**Work item**
Please repeat only the stretch of records running from the first line through the line that contains "-0.1 | 0.00 |".

**Information shown**
***
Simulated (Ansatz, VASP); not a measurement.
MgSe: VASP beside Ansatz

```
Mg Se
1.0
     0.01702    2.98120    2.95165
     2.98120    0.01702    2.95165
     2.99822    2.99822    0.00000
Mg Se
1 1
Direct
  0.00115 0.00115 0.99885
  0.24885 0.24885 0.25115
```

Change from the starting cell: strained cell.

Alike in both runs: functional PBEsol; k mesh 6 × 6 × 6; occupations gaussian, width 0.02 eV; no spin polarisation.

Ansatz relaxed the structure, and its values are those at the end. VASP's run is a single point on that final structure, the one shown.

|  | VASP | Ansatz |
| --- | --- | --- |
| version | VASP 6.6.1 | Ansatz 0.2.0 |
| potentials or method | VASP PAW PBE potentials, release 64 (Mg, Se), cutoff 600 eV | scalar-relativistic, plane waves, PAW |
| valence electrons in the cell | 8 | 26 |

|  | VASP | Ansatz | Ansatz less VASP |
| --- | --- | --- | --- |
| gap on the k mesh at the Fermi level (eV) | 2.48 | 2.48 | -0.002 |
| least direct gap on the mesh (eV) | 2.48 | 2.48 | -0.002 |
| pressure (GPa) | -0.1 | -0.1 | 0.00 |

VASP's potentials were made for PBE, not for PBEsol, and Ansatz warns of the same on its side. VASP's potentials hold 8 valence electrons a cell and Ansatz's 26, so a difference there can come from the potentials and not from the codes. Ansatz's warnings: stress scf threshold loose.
***

**Written reply**
Simulated (Ansatz, VASP); not a measurement.
MgSe: VASP beside Ansatz

```
Mg Se
1.0
     0.01702    2.98120    2.95165
     2.98120    0.01702    2.95165
     2.99822    2.99822    0.00000
Mg Se
1 1
Direct
  0.00115 0.00115 0.99885
  0.24885 0.24885 0.25115
```

Change from the starting cell: strained cell.

Alike in both runs: functional PBEsol; k mesh 6 × 6 × 6; occupations gaussian, width 0.02 eV; no spin polarisation.

Ansatz relaxed the structure, and its values are those at the end. VASP's run is a single point on that final structure, the one shown.

|  | VASP | Ansatz |
| --- | --- | --- |
| version | VASP 6.6.1 | Ansatz 0.2.0 |
| potentials or method | VASP PAW PBE potentials, release 64 (Mg, Se), cutoff 600 eV | scalar-relativistic, plane waves, PAW |
| valence electrons in the cell | 8 | 26 |

|  | VASP | Ansatz | Ansatz less VASP |
| --- | --- | --- | --- |
| gap on the k mesh at the Fermi level (eV) | 2.48 | 2.48 | -0.002 |
| least direct gap on the mesh (eV) | 2.48 | 2.48 | -0.002 |
| pressure (GPa) | -0.1 | -0.1 | 0.00 |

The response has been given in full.